## Assigned task
Out of the material that follows, write out exactly the lines from the line with "Program: Ansatz 0.2.0." to the line with "### 1 The system as given", both ends included, and no others.

## Listed entries
★ ★ ★ ★
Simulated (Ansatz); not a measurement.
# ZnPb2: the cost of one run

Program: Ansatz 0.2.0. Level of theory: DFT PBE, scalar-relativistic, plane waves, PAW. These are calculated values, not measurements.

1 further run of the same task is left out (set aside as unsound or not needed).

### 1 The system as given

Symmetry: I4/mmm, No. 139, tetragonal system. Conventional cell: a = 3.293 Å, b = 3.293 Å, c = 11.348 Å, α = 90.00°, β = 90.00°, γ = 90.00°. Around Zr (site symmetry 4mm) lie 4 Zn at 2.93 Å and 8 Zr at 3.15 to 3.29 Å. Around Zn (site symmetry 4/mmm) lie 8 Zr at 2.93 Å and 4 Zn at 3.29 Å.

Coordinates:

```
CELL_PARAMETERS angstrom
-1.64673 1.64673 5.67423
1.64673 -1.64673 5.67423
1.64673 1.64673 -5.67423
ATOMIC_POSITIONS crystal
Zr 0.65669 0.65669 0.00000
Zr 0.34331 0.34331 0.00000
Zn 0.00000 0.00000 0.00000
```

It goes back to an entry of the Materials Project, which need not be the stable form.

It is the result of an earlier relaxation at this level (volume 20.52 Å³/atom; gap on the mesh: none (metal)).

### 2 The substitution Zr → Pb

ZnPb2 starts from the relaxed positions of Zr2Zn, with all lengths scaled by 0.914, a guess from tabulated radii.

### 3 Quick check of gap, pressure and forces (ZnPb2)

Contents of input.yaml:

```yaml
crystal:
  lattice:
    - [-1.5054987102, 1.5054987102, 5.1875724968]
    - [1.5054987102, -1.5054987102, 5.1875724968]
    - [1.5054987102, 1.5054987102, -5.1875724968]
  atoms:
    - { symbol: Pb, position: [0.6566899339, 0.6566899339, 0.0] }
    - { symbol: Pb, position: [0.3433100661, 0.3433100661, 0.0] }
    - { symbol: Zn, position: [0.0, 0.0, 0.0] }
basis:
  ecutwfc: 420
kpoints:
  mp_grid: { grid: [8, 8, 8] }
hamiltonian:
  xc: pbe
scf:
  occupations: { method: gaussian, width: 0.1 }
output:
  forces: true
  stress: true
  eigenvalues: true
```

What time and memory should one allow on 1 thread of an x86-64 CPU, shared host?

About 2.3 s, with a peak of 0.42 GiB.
★ ★ ★ ★

## Solution
Program: Ansatz 0.2.0. Level of theory: DFT PBE, scalar-relativistic, plane waves, PAW. These are calculated values, not measurements.

1 further run of the same task is left out (set aside as unsound or not needed).

### 1 The system as given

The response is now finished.